**Supplied information**:
○ ○ ○
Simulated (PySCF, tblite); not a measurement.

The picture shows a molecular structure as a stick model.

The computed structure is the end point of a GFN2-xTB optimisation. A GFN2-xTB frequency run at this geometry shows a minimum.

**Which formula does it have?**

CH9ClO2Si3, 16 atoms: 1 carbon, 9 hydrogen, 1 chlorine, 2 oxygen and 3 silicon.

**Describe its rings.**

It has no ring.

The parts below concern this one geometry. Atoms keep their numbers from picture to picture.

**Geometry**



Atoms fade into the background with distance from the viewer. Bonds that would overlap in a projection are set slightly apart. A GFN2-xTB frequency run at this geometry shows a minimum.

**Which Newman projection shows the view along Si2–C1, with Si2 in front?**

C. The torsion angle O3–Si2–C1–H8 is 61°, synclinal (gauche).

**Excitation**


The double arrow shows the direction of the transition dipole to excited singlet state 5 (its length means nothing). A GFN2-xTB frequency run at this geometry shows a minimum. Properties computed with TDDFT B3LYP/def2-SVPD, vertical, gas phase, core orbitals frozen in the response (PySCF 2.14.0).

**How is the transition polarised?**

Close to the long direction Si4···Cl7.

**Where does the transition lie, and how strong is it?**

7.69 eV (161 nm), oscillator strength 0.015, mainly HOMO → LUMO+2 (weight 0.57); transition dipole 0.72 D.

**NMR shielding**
○ ○ ○

**Assigned task**:
Which lines above run from the one containing "Close to the long direction Si4···Cl7." down to the one containing "7.69 eV (161"? Repeat exactly those, both ends included, and nothing else.

**Written reply**:
Close to the long direction Si4···Cl7.

**Where does the transition lie, and how strong is it?**

7.69 eV (161 nm), oscillator strength 0.015, mainly HOMO → LUMO+2 (weight 0.57); transition dipole 0.72 D.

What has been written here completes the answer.